Supplied information.

■ ■ ■ ■ ■

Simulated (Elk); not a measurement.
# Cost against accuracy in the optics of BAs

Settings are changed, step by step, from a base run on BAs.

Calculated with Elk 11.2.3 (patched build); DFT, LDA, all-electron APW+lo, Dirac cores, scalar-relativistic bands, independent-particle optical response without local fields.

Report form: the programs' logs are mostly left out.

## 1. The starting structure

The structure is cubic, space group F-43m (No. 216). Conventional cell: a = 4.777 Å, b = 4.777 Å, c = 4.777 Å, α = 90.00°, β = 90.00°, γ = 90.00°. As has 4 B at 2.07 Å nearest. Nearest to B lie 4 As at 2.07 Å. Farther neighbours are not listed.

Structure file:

■ ■ ■ ■ ■

Required action. Give back the records above exactly, limited to the lines between the one holding "Report form: the" and the one holding "The structure is", inclusive.

Exercise answer.
Report form: the programs' logs are mostly left out.

## 1. The starting structure

The structure is cubic, space group F-43m (No. 216). Conventional cell: a = 4.777 Å, b = 4.777 Å, c = 4.777 Å, α = 90.00°, β = 90.00°, γ = 90.00°. As has 4 B at 2.07 Å nearest. Nearest to B lie 4 As at 2.07 Å. Farther neighbours are not listed.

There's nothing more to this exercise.